● **Work instruction**:
The full listing, copied exactly, is the required output.

● **Given data**:
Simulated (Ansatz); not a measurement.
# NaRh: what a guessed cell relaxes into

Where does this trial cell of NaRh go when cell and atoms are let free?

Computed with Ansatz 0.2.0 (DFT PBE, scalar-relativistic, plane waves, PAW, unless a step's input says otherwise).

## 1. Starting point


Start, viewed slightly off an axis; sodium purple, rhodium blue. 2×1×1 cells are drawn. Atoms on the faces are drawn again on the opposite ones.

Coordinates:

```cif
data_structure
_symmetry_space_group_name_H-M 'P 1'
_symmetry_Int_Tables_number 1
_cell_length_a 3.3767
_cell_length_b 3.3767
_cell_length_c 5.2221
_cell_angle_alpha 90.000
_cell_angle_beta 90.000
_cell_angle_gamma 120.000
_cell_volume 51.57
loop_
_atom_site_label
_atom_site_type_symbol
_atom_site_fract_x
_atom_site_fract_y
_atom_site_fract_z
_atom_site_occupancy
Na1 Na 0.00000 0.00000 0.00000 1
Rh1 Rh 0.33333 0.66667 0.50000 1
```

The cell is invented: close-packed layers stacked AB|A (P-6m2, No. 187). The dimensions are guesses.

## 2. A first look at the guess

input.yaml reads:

● **Exercise result**:
Simulated (Ansatz); not a measurement.
# NaRh: what a guessed cell relaxes into

Where does this trial cell of NaRh go when cell and atoms are let free?

Computed with Ansatz 0.2.0 (DFT PBE, scalar-relativistic, plane waves, PAW, unless a step's input says otherwise).

## 1. Starting point


Start, viewed slightly off an axis; sodium purple, rhodium blue. 2×1×1 cells are drawn. Atoms on the faces are drawn again on the opposite ones.

Coordinates:

```cif
data_structure
_symmetry_space_group_name_H-M 'P 1'
_symmetry_Int_Tables_number 1
_cell_length_a 3.3767
_cell_length_b 3.3767
_cell_length_c 5.2221
_cell_angle_alpha 90.000
_cell_angle_beta 90.000
_cell_angle_gamma 120.000
_cell_volume 51.57
loop_
_atom_site_label
_atom_site_type_symbol
_atom_site_fract_x
_atom_site_fract_y
_atom_site_fract_z
_atom_site_occupancy
Na1 Na 0.00000 0.00000 0.00000 1
Rh1 Rh 0.33333 0.66667 0.50000 1
```

The cell is invented: close-packed layers stacked AB|A (P-6m2, No. 187). The dimensions are guesses.

## 2. A first look at the guess

input.yaml reads:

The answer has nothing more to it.